◆ **Provided information**
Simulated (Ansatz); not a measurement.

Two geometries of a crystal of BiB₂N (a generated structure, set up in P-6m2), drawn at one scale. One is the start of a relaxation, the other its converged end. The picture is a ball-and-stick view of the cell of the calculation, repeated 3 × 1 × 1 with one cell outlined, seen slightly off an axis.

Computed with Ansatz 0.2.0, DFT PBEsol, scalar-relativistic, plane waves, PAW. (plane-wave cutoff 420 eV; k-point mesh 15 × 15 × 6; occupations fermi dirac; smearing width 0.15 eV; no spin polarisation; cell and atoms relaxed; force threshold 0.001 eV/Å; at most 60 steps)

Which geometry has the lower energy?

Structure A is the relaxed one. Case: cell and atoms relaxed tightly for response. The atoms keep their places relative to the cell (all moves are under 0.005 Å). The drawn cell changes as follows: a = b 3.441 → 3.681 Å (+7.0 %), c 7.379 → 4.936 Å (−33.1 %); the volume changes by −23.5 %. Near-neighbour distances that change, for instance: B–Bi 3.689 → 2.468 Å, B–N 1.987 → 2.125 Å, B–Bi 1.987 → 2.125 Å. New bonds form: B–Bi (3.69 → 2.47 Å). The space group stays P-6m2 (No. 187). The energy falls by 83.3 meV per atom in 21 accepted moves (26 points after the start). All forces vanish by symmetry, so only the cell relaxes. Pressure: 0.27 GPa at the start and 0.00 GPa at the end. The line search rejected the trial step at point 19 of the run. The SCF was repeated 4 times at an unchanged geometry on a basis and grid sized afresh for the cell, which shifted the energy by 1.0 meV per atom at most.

◆ **Action item**
Write out again, exactly, the lines from the start of the entries up to and including the one with "Which geometry has the lower energy?". Nothing else belongs in the reply.

◆ **Response**
Simulated (Ansatz); not a measurement.

Two geometries of a crystal of BiB₂N (a generated structure, set up in P-6m2), drawn at one scale. One is the start of a relaxation, the other its converged end. The picture is a ball-and-stick view of the cell of the calculation, repeated 3 × 1 × 1 with one cell outlined, seen slightly off an axis.

Computed with Ansatz 0.2.0, DFT PBEsol, scalar-relativistic, plane waves, PAW. (plane-wave cutoff 420 eV; k-point mesh 15 × 15 × 6; occupations fermi dirac; smearing width 0.15 eV; no spin polarisation; cell and atoms relaxed; force threshold 0.001 eV/Å; at most 60 steps)

Which geometry has the lower energy?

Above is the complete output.